+-------+

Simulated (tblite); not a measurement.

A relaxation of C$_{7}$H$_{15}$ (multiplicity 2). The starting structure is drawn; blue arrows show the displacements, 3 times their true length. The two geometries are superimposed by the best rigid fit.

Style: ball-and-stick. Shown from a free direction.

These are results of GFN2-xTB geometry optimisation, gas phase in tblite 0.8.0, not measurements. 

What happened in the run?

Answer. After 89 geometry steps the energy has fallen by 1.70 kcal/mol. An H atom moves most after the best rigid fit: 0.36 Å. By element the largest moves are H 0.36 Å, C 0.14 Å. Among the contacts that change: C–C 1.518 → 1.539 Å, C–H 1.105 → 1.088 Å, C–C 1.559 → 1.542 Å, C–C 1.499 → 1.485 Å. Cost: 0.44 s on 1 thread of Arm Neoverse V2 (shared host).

+-------+

▶ Work task:
All of the material should be written out again exactly.

▶ Response area:
Simulated (tblite); not a measurement.

A relaxation of C$_{7}$H$_{15}$ (multiplicity 2). The starting structure is drawn; blue arrows show the displacements, 3 times their true length. The two geometries are superimposed by the best rigid fit.

Style: ball-and-stick. Shown from a free direction.

These are results of GFN2-xTB geometry optimisation, gas phase in tblite 0.8.0, not measurements. 

What happened in the run?

Answer. After 89 geometry steps the energy has fallen by 1.70 kcal/mol. An H atom moves most after the best rigid fit: 0.36 Å. By element the largest moves are H 0.36 Å, C 0.14 Å. Among the contacts that change: C–C 1.518 → 1.539 Å, C–H 1.105 → 1.088 Å, C–C 1.559 → 1.542 Å, C–C 1.499 → 1.485 Å. Cost: 0.44 s on 1 thread of Arm Neoverse V2 (shared host).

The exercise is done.